» **Action item**
Restate word for word the lines of the data below, from the first through the one that has "- Energy extrapolated".

» **Supplied records**
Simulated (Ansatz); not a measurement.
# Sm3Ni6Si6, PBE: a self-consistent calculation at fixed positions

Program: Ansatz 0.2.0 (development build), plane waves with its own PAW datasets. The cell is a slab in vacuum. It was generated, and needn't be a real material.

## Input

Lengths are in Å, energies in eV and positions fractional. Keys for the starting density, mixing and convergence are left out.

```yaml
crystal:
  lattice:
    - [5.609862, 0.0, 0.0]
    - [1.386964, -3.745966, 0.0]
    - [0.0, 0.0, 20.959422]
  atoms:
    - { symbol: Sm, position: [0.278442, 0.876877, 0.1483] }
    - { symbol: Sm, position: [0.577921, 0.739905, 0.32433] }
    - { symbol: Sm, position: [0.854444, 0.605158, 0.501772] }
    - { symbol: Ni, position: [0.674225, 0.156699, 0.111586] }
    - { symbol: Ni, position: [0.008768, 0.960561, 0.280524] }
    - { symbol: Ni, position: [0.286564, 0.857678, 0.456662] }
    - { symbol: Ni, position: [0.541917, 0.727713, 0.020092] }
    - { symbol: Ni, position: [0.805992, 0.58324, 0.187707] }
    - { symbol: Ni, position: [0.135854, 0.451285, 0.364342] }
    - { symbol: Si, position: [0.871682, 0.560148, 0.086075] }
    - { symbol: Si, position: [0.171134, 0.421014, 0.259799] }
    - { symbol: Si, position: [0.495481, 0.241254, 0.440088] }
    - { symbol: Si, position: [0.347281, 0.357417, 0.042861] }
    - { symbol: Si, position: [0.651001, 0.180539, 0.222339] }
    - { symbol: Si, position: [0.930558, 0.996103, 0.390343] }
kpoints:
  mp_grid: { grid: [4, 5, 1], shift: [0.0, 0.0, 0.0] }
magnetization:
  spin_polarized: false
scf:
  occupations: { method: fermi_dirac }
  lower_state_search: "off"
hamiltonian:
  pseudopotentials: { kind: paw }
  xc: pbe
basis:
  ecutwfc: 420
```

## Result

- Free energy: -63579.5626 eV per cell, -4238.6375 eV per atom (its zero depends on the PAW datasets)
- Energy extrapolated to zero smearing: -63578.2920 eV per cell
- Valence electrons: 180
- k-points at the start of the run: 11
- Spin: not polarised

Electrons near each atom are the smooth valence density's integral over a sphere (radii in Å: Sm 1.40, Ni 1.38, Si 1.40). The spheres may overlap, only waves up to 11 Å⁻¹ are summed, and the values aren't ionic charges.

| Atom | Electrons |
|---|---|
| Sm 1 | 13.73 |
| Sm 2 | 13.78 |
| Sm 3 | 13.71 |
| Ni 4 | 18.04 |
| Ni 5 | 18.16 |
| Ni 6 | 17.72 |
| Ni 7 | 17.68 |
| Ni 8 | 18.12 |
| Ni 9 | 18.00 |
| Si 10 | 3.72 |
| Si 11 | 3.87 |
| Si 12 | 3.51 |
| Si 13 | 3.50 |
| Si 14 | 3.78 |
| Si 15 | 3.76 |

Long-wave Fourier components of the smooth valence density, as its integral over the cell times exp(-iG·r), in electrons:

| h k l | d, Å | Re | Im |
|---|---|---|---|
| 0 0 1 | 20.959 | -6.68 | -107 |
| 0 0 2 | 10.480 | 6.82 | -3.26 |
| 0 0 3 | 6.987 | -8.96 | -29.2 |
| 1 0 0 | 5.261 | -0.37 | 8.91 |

» **Expected answer**
Simulated (Ansatz); not a measurement.
# Sm3Ni6Si6, PBE: a self-consistent calculation at fixed positions

Program: Ansatz 0.2.0 (development build), plane waves with its own PAW datasets. The cell is a slab in vacuum. It was generated, and needn't be a real material.

## Input

Lengths are in Å, energies in eV and positions fractional. Keys for the starting density, mixing and convergence are left out.

```yaml
crystal:
  lattice:
    - [5.609862, 0.0, 0.0]
    - [1.386964, -3.745966, 0.0]
    - [0.0, 0.0, 20.959422]
  atoms:
    - { symbol: Sm, position: [0.278442, 0.876877, 0.1483] }
    - { symbol: Sm, position: [0.577921, 0.739905, 0.32433] }
    - { symbol: Sm, position: [0.854444, 0.605158, 0.501772] }
    - { symbol: Ni, position: [0.674225, 0.156699, 0.111586] }
    - { symbol: Ni, position: [0.008768, 0.960561, 0.280524] }
    - { symbol: Ni, position: [0.286564, 0.857678, 0.456662] }
    - { symbol: Ni, position: [0.541917, 0.727713, 0.020092] }
    - { symbol: Ni, position: [0.805992, 0.58324, 0.187707] }
    - { symbol: Ni, position: [0.135854, 0.451285, 0.364342] }
    - { symbol: Si, position: [0.871682, 0.560148, 0.086075] }
    - { symbol: Si, position: [0.171134, 0.421014, 0.259799] }
    - { symbol: Si, position: [0.495481, 0.241254, 0.440088] }
    - { symbol: Si, position: [0.347281, 0.357417, 0.042861] }
    - { symbol: Si, position: [0.651001, 0.180539, 0.222339] }
    - { symbol: Si, position: [0.930558, 0.996103, 0.390343] }
kpoints:
  mp_grid: { grid: [4, 5, 1], shift: [0.0, 0.0, 0.0] }
magnetization:
  spin_polarized: false
scf:
  occupations: { method: fermi_dirac }
  lower_state_search: "off"
hamiltonian:
  pseudopotentials: { kind: paw }
  xc: pbe
basis:
  ecutwfc: 420
```

## Result

- Free energy: -63579.5626 eV per cell, -4238.6375 eV per atom (its zero depends on the PAW datasets)
- Energy extrapolated to zero smearing: -63578.2920 eV per cell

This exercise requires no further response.